(Activity) From the first line of the data below, copy each line up to the one containing "PBE, HfBrN (R-3m)**", and include that line too.

(Exercise data)

────────────────────

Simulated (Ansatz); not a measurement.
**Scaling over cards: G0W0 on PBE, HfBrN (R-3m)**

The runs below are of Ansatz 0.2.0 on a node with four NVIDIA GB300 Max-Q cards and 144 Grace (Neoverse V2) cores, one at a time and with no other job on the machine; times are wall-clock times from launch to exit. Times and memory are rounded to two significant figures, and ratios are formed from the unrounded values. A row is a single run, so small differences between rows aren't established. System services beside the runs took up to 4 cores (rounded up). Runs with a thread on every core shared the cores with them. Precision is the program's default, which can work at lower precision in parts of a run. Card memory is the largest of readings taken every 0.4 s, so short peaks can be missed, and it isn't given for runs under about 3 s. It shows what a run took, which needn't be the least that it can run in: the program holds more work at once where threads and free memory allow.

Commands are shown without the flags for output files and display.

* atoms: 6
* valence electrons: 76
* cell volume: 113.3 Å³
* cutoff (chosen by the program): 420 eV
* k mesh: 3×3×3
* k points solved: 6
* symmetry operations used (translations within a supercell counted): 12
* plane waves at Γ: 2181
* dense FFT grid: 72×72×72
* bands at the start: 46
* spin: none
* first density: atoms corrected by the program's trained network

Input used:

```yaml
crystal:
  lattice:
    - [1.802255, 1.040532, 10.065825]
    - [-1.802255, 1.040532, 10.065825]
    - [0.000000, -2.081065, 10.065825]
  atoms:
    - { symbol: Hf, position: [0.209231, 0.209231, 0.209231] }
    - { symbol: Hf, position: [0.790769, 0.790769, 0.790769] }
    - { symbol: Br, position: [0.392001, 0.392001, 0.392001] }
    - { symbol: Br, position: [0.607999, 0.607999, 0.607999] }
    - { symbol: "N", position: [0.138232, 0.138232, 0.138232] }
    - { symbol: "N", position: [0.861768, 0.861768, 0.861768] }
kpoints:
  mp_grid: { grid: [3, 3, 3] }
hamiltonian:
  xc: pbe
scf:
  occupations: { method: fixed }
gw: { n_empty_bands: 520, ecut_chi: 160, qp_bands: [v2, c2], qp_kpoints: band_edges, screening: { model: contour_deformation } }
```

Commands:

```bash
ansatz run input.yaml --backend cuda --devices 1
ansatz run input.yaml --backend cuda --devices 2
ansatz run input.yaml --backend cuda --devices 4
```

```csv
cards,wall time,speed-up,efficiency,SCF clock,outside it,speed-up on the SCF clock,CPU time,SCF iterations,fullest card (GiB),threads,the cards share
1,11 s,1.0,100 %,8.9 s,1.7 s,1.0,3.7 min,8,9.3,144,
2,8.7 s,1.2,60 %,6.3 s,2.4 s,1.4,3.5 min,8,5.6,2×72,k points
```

────────────────────

(Task response)
Simulated (Ansatz); not a measurement.
**Scaling over cards: G0W0 on PBE, HfBrN (R-3m)**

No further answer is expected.